DATA PROVIDED:
----------------
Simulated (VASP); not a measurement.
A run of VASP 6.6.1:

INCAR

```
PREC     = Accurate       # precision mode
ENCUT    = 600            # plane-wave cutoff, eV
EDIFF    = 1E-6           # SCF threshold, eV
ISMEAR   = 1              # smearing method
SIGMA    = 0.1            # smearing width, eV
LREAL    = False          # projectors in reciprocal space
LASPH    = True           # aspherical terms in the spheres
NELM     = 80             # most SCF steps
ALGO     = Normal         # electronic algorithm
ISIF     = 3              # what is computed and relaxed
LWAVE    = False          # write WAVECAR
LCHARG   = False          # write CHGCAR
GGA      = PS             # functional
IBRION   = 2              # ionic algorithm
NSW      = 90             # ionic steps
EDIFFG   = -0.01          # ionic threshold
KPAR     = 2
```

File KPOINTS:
----------------

ASSIGNMENT: Write the records out once more. Each line must match.

ANSWER SECTION:
Simulated (VASP); not a measurement.
A run of VASP 6.6.1:

INCAR

```
PREC     = Accurate       # precision mode
ENCUT    = 600            # plane-wave cutoff, eV
EDIFF    = 1E-6           # SCF threshold, eV
ISMEAR   = 1              # smearing method
SIGMA    = 0.1            # smearing width, eV
LREAL    = False          # projectors in reciprocal space
LASPH    = True           # aspherical terms in the spheres
NELM     = 80             # most SCF steps
ALGO     = Normal         # electronic algorithm
ISIF     = 3              # what is computed and relaxed
LWAVE    = False          # write WAVECAR
LCHARG   = False          # write CHGCAR
GGA      = PS             # functional
IBRION   = 2              # ionic algorithm
NSW      = 90             # ionic steps
EDIFFG   = -0.01          # ionic threshold
KPAR     = 2
```

File KPOINTS:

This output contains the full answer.